> BRIEF
Please transcribe the data that follows exactly, from its first line through the line that contains "Ansatz 0.2.0; G0W0".

■ ■ ■ ■ ■ ■ ■

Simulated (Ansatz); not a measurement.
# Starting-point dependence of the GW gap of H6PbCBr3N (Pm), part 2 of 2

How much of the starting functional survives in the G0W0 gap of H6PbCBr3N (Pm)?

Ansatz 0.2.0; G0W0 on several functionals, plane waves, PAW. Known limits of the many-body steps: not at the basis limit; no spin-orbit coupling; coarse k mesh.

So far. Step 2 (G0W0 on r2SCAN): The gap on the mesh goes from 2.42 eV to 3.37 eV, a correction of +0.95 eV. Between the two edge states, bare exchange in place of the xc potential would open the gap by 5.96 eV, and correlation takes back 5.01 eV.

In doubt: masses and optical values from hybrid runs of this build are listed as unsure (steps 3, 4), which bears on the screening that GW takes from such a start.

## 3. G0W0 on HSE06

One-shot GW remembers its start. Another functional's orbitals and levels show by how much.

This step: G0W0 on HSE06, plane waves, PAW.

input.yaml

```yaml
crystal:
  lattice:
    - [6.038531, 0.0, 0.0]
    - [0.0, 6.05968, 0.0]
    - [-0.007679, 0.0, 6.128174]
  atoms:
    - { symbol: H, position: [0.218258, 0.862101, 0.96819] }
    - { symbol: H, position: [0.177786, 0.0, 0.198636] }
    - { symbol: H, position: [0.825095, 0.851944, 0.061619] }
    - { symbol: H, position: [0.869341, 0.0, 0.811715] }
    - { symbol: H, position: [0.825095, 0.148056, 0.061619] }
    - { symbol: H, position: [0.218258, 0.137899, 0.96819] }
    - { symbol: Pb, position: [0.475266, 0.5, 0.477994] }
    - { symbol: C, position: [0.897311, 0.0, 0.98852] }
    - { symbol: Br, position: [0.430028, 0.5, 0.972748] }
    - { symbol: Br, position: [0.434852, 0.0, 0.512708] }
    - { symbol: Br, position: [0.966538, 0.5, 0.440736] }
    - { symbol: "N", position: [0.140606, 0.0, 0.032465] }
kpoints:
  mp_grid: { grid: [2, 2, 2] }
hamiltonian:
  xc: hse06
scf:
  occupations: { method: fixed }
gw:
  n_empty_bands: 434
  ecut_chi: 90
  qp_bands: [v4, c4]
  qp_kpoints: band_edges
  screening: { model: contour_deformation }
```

■ ■ ■ ■ ■ ■ ■

> YOUR RESPONSE
Simulated (Ansatz); not a measurement.
# Starting-point dependence of the GW gap of H6PbCBr3N (Pm), part 2 of 2

How much of the starting functional survives in the G0W0 gap of H6PbCBr3N (Pm)?

Ansatz 0.2.0; G0W0 on several functionals, plane waves, PAW. Known limits of the many-body steps: not at the basis limit; no spin-orbit coupling; coarse k mesh.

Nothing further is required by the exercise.